——
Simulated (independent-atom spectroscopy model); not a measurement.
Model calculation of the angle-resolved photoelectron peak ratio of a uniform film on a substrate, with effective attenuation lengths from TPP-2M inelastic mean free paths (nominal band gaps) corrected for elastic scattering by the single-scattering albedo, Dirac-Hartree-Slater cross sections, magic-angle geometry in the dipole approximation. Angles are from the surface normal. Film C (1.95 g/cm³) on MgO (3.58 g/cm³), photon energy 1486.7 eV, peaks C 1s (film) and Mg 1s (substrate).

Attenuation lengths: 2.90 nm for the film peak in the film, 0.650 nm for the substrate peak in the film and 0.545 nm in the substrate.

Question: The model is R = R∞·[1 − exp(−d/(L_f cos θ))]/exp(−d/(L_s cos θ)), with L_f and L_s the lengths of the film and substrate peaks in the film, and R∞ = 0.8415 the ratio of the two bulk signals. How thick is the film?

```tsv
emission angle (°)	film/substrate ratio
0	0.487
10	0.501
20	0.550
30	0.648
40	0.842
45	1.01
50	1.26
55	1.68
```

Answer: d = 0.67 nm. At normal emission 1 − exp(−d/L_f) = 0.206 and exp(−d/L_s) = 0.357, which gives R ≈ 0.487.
——

**Assigned task**
The lines to return begin at the first line of the records and end at the line holding "Model calculation of"; please return them exactly, including both, and nothing beyond.

**Exercise solution**
Simulated (independent-atom spectroscopy model); not a measurement.
Model calculation of the angle-resolved photoelectron peak ratio of a uniform film on a substrate, with effective attenuation lengths from TPP-2M inelastic mean free paths (nominal band gaps) corrected for elastic scattering by the single-scattering albedo, Dirac-Hartree-Slater cross sections, magic-angle geometry in the dipole approximation. Angles are from the surface normal. Film C (1.95 g/cm³) on MgO (3.58 g/cm³), photon energy 1486.7 eV, peaks C 1s (film) and Mg 1s (substrate).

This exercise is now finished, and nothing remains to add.